===============

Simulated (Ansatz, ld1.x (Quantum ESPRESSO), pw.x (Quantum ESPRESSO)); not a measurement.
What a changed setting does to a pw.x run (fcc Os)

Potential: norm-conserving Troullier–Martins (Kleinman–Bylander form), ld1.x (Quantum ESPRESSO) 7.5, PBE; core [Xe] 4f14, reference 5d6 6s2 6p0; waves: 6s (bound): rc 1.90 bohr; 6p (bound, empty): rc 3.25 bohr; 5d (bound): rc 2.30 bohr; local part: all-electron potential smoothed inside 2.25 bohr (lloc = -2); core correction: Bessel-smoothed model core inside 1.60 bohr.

===============

§ WORK TASK: An exact copy of every line above, start to finish, is required.

§ RESPONSE AREA:
Simulated (Ansatz, ld1.x (Quantum ESPRESSO), pw.x (Quantum ESPRESSO)); not a measurement.
What a changed setting does to a pw.x run (fcc Os)

Potential: norm-conserving Troullier–Martins (Kleinman–Bylander form), ld1.x (Quantum ESPRESSO) 7.5, PBE; core [Xe] 4f14, reference 5d6 6s2 6p0; waves: 6s (bound): rc 1.90 bohr; 6p (bound, empty): rc 3.25 bohr; 5d (bound): rc 2.30 bohr; local part: all-electron potential smoothed inside 2.25 bohr (lloc = -2); core correction: Bessel-smoothed model core inside 1.60 bohr.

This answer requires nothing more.